- _Work item_: Repeat the listing below word for word, stopping after the line that contains "- Modulus against".

- _Material provided_:
****

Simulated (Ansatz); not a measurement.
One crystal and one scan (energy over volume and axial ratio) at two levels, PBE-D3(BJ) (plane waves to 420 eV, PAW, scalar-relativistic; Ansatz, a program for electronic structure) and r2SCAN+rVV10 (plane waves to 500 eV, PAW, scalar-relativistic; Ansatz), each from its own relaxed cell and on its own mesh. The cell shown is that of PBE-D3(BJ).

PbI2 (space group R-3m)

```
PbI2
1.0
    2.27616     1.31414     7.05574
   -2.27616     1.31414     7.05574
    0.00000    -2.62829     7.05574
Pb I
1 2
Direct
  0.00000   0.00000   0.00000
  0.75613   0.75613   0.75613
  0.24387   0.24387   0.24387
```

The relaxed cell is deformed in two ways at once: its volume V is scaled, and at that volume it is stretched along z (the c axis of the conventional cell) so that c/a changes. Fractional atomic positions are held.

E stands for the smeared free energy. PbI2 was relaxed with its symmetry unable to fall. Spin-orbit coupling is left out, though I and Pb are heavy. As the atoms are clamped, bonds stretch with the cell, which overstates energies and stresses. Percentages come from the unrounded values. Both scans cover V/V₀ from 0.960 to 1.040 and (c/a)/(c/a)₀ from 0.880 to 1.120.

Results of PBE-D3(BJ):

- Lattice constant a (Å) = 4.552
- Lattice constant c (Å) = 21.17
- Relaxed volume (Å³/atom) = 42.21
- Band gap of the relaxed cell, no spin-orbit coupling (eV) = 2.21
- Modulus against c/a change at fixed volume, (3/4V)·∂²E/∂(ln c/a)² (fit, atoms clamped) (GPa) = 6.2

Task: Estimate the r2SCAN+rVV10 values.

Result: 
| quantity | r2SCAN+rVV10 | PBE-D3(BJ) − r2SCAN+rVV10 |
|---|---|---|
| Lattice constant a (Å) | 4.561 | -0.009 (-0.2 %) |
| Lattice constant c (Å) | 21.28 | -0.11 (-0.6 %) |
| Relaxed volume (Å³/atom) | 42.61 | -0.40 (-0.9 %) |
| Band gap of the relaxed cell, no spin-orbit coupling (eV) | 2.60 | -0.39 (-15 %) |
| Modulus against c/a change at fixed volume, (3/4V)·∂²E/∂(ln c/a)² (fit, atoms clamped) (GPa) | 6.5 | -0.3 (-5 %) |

****

- _Task output_:
Simulated (Ansatz); not a measurement.
One crystal and one scan (energy over volume and axial ratio) at two levels, PBE-D3(BJ) (plane waves to 420 eV, PAW, scalar-relativistic; Ansatz, a program for electronic structure) and r2SCAN+rVV10 (plane waves to 500 eV, PAW, scalar-relativistic; Ansatz), each from its own relaxed cell and on its own mesh. The cell shown is that of PBE-D3(BJ).

PbI2 (space group R-3m)

```
PbI2
1.0
    2.27616     1.31414     7.05574
   -2.27616     1.31414     7.05574
    0.00000    -2.62829     7.05574
Pb I
1 2
Direct
  0.00000   0.00000   0.00000
  0.75613   0.75613   0.75613
  0.24387   0.24387   0.24387
```

The relaxed cell is deformed in two ways at once: its volume V is scaled, and at that volume it is stretched along z (the c axis of the conventional cell) so that c/a changes. Fractional atomic positions are held.

E stands for the smeared free energy. PbI2 was relaxed with its symmetry unable to fall. Spin-orbit coupling is left out, though I and Pb are heavy. As the atoms are clamped, bonds stretch with the cell, which overstates energies and stresses. Percentages come from the unrounded values. Both scans cover V/V₀ from 0.960 to 1.040 and (c/a)/(c/a)₀ from 0.880 to 1.120.

Results of PBE-D3(BJ):

- Lattice constant a (Å) = 4.552
- Lattice constant c (Å) = 21.17
- Relaxed volume (Å³/atom) = 42.21
- Band gap of the relaxed cell, no spin-orbit coupling (eV) = 2.21
- Modulus against c/a change at fixed volume, (3/4V)·∂²E/∂(ln c/a)² (fit, atoms clamped) (GPa) = 6.2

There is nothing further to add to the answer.